Required action
In your reply, restate all of the records below word for word.

Record excerpts
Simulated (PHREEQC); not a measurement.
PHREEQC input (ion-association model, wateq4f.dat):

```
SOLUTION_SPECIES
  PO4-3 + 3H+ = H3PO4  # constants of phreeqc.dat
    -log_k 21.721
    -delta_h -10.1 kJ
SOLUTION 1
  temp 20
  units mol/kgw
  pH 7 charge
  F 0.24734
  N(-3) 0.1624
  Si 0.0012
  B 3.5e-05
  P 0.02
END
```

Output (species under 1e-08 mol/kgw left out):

Exercise solution
Simulated (PHREEQC); not a measurement.
PHREEQC input (ion-association model, wateq4f.dat):

```
SOLUTION_SPECIES
  PO4-3 + 3H+ = H3PO4  # constants of phreeqc.dat
    -log_k 21.721
    -delta_h -10.1 kJ
SOLUTION 1
  temp 20
  units mol/kgw
  pH 7 charge
  F 0.24734
  N(-3) 0.1624
  Si 0.0012
  B 3.5e-05
  P 0.02
END
```

Output (species under 1e-08 mol/kgw left out):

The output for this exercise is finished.